# [Brief]
Write down every entry once more, exactly as it reads.

+ + +

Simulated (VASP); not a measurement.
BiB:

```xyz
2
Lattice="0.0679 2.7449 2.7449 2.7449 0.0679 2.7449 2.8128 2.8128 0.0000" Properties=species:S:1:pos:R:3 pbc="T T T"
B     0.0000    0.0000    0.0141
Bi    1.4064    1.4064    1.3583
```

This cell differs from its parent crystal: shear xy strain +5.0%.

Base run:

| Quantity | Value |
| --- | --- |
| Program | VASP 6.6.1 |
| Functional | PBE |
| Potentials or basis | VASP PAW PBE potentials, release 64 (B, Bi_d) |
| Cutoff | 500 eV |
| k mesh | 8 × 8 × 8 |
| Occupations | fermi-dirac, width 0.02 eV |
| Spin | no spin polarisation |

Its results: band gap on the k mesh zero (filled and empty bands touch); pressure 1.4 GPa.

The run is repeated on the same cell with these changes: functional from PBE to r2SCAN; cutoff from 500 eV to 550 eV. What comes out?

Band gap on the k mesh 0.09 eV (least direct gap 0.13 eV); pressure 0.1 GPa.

+ + +

# [Written answer]
Simulated (VASP); not a measurement.
BiB:

```xyz
2
Lattice="0.0679 2.7449 2.7449 2.7449 0.0679 2.7449 2.8128 2.8128 0.0000" Properties=species:S:1:pos:R:3 pbc="T T T"
B     0.0000    0.0000    0.0141
Bi    1.4064    1.4064    1.3583
```

This cell differs from its parent crystal: shear xy strain +5.0%.

Base run:

| Quantity | Value |
| --- | --- |
| Program | VASP 6.6.1 |
| Functional | PBE |
| Potentials or basis | VASP PAW PBE potentials, release 64 (B, Bi_d) |
| Cutoff | 500 eV |
| k mesh | 8 × 8 × 8 |
| Occupations | fermi-dirac, width 0.02 eV |
| Spin | no spin polarisation |

Its results: band gap on the k mesh zero (filled and empty bands touch); pressure 1.4 GPa.

The run is repeated on the same cell with these changes: functional from PBE to r2SCAN; cutoff from 500 eV to 550 eV. What comes out?

Band gap on the k mesh 0.09 eV (least direct gap 0.13 eV); pressure 0.1 GPa.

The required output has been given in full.